▶ _WORK ITEM_
Copy the lines below exactly. Start at the first and finish with the line containing "Octopus 16.4. Earlier".

___ DATA EXTRACTS

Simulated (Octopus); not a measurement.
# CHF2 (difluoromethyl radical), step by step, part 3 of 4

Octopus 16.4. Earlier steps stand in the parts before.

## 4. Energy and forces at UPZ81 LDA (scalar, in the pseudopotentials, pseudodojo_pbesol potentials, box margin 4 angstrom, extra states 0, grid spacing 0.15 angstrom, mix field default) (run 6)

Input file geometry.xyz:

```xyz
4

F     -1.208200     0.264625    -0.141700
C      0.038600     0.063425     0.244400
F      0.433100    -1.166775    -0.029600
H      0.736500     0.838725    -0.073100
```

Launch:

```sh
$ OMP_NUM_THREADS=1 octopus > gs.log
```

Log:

______

▶ _RESPONSE AREA_
Simulated (Octopus); not a measurement.
# CHF2 (difluoromethyl radical), step by step, part 3 of 4

Octopus 16.4. Earlier steps stand in the parts before.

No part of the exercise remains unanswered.